STUDY MATERIAL
######
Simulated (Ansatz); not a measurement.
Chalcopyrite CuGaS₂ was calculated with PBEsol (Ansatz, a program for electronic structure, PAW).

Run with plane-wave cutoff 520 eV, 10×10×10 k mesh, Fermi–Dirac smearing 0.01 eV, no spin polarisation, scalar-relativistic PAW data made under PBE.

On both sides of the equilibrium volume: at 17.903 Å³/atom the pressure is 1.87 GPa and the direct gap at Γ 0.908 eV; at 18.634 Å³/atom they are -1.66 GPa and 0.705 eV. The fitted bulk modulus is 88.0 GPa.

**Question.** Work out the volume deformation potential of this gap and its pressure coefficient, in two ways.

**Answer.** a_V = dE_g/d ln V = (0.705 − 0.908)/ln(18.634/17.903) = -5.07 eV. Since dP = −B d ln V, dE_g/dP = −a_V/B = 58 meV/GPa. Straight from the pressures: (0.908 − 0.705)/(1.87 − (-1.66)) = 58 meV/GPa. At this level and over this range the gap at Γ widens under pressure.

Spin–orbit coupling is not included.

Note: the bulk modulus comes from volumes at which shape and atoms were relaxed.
######

ASSIGNED TASK
Produce the lines from the top of the listing through the "Spin–orbit coupling is not included." line exactly as they appear, with no additional output.

WRITTEN SOLUTION
Simulated (Ansatz); not a measurement.
Chalcopyrite CuGaS₂ was calculated with PBEsol (Ansatz, a program for electronic structure, PAW).

Run with plane-wave cutoff 520 eV, 10×10×10 k mesh, Fermi–Dirac smearing 0.01 eV, no spin polarisation, scalar-relativistic PAW data made under PBE.

On both sides of the equilibrium volume: at 17.903 Å³/atom the pressure is 1.87 GPa and the direct gap at Γ 0.908 eV; at 18.634 Å³/atom they are -1.66 GPa and 0.705 eV. The fitted bulk modulus is 88.0 GPa.

**Question.** Work out the volume deformation potential of this gap and its pressure coefficient, in two ways.

**Answer.** a_V = dE_g/d ln V = (0.705 − 0.908)/ln(18.634/17.903) = -5.07 eV. Since dP = −B d ln V, dE_g/dP = −a_V/B = 58 meV/GPa. Straight from the pressures: (0.908 − 0.705)/(1.87 − (-1.66)) = 58 meV/GPa. At this level and over this range the gap at Γ widens under pressure.

Spin–orbit coupling is not included.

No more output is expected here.